• **DATA EXTRACTS**
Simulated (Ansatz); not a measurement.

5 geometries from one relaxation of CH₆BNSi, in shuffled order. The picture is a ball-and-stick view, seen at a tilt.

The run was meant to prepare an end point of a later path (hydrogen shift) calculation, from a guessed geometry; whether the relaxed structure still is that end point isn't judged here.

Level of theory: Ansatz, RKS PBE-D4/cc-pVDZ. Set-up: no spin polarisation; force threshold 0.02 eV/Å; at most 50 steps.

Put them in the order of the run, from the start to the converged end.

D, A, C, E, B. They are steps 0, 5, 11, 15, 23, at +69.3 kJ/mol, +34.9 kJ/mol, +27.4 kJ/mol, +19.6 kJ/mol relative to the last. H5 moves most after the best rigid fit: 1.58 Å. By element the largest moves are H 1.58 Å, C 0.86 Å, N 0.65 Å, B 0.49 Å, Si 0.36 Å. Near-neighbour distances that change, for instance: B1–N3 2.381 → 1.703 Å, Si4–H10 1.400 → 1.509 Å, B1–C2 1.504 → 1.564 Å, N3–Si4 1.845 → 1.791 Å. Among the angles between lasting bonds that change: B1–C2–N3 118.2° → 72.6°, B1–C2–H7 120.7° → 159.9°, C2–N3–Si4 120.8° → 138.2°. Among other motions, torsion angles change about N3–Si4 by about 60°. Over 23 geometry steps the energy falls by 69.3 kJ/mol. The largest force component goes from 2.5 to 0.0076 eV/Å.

• **EXERCISE**
Precisely reproduce the lines of the entries, beginning at the first and ending at the one containing "The run was". Add nothing.

• **EXERCISE SOLUTION**
Simulated (Ansatz); not a measurement.

5 geometries from one relaxation of CH₆BNSi, in shuffled order. The picture is a ball-and-stick view, seen at a tilt.

The run was meant to prepare an end point of a later path (hydrogen shift) calculation, from a guessed geometry; whether the relaxed structure still is that end point isn't judged here.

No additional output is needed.